Retype the data in its entirety, with no word changed.

────
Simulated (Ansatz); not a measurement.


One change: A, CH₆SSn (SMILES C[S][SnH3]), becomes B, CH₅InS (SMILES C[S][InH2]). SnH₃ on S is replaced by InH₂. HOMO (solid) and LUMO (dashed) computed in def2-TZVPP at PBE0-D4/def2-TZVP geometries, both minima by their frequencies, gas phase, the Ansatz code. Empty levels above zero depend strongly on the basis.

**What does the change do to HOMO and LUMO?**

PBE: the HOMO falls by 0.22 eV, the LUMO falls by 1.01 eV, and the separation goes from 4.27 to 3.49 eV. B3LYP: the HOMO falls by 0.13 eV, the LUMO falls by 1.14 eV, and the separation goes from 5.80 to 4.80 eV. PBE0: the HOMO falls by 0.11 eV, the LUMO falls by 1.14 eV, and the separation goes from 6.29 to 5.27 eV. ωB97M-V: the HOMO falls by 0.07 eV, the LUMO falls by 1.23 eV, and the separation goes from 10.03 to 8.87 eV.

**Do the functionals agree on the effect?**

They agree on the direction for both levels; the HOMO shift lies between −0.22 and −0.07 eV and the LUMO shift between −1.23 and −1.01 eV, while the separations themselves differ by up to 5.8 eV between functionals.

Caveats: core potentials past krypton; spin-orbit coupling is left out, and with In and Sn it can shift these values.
────

- [Result]
Simulated (Ansatz); not a measurement.


One change: A, CH₆SSn (SMILES C[S][SnH3]), becomes B, CH₅InS (SMILES C[S][InH2]). SnH₃ on S is replaced by InH₂. HOMO (solid) and LUMO (dashed) computed in def2-TZVPP at PBE0-D4/def2-TZVP geometries, both minima by their frequencies, gas phase, the Ansatz code. Empty levels above zero depend strongly on the basis.

**What does the change do to HOMO and LUMO?**

PBE: the HOMO falls by 0.22 eV, the LUMO falls by 1.01 eV, and the separation goes from 4.27 to 3.49 eV. B3LYP: the HOMO falls by 0.13 eV, the LUMO falls by 1.14 eV, and the separation goes from 5.80 to 4.80 eV. PBE0: the HOMO falls by 0.11 eV, the LUMO falls by 1.14 eV, and the separation goes from 6.29 to 5.27 eV. ωB97M-V: the HOMO falls by 0.07 eV, the LUMO falls by 1.23 eV, and the separation goes from 10.03 to 8.87 eV.

**Do the functionals agree on the effect?**

They agree on the direction for both levels; the HOMO shift lies between −0.22 and −0.07 eV and the LUMO shift between −1.23 and −1.01 eV, while the separations themselves differ by up to 5.8 eV between functionals.

Caveats: core potentials past krypton; spin-orbit coupling is left out, and with In and Sn it can shift these values.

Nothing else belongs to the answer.